BEGIN

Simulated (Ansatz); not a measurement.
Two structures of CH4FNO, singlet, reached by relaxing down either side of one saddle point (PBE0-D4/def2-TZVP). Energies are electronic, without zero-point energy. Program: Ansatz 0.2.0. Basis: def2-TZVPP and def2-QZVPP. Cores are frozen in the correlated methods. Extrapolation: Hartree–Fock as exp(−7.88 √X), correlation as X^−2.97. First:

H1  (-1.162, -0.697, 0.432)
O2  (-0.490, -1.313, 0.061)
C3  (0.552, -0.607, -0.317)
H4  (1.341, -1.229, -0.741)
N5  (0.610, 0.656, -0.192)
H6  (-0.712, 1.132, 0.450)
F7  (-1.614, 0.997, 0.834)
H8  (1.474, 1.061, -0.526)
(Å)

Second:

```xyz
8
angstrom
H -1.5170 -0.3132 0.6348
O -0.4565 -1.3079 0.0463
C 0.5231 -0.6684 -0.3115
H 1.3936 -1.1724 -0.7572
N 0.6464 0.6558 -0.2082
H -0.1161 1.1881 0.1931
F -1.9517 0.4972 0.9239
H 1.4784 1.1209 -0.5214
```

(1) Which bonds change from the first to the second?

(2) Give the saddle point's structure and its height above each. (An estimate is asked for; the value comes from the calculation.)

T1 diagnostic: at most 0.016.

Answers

END

_Requirement_
The response should hold exactly the lines starting at the line with "(-1.162, -0.697, 0.432)" and ending at the line with "T1 diagnostic: at most 0.016.", and no other line of the material above.

_Task result_
H1  (-1.162, -0.697, 0.432)
O2  (-0.490, -1.313, 0.061)
C3  (0.552, -0.607, -0.317)
H4  (1.341, -1.229, -0.741)
N5  (0.610, 0.656, -0.192)
H6  (-0.712, 1.132, 0.450)
F7  (-1.614, 0.997, 0.834)
H8  (1.474, 1.061, -0.526)
(Å)

Second:

```xyz
8
angstrom
H -1.5170 -0.3132 0.6348
O -0.4565 -1.3079 0.0463
C 0.5231 -0.6684 -0.3115
H 1.3936 -1.1724 -0.7572
N 0.6464 0.6558 -0.2082
H -0.1161 1.1881 0.1931
F -1.9517 0.4972 0.9239
H 1.4784 1.1209 -0.5214
```

(1) Which bonds change from the first to the second?

(2) Give the saddle point's structure and its height above each. (An estimate is asked for; the value comes from the calculation.)

T1 diagnostic: at most 0.016.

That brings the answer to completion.